%%

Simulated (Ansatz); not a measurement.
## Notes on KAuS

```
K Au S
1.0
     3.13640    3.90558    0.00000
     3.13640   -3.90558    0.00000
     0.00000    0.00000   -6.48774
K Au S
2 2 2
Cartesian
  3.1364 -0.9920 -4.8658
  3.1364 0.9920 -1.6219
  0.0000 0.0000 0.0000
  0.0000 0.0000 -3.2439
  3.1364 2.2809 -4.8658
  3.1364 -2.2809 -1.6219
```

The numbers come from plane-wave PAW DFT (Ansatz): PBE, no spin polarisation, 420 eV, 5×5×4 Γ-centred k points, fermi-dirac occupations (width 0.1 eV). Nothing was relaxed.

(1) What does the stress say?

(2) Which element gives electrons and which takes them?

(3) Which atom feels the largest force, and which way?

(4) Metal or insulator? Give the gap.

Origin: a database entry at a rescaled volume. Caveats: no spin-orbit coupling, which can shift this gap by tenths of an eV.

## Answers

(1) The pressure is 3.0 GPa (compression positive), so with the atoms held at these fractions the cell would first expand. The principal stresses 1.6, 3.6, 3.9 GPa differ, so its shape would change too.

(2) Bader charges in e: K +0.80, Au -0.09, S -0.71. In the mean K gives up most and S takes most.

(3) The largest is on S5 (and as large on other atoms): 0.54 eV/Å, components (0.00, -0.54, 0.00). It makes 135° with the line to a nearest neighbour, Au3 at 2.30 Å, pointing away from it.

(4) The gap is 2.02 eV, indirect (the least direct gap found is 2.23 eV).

%%

**Task item:**
Return, exactly as they stand, the lines from the start of the records above through the line with "(3) The largest", both ends included, and no other lines.

**Task solution:**
Simulated (Ansatz); not a measurement.
## Notes on KAuS

```
K Au S
1.0
     3.13640    3.90558    0.00000
     3.13640   -3.90558    0.00000
     0.00000    0.00000   -6.48774
K Au S
2 2 2
Cartesian
  3.1364 -0.9920 -4.8658
  3.1364 0.9920 -1.6219
  0.0000 0.0000 0.0000
  0.0000 0.0000 -3.2439
  3.1364 2.2809 -4.8658
  3.1364 -2.2809 -1.6219
```

The numbers come from plane-wave PAW DFT (Ansatz): PBE, no spin polarisation, 420 eV, 5×5×4 Γ-centred k points, fermi-dirac occupations (width 0.1 eV). Nothing was relaxed.

(1) What does the stress say?

(2) Which element gives electrons and which takes them?

(3) Which atom feels the largest force, and which way?

(4) Metal or insulator? Give the gap.

Origin: a database entry at a rescaled volume. Caveats: no spin-orbit coupling, which can shift this gap by tenths of an eV.

## Answers

(1) The pressure is 3.0 GPa (compression positive), so with the atoms held at these fractions the cell would first expand. The principal stresses 1.6, 3.6, 3.9 GPa differ, so its shape would change too.

(2) Bader charges in e: K +0.80, Au -0.09, S -0.71. In the mean K gives up most and S takes most.

(3) The largest is on S5 (and as large on other atoms): 0.54 eV/Å, components (0.00, -0.54, 0.00). It makes 135° with the line to a nearest neighbour, Au3 at 2.30 Å, pointing away from it.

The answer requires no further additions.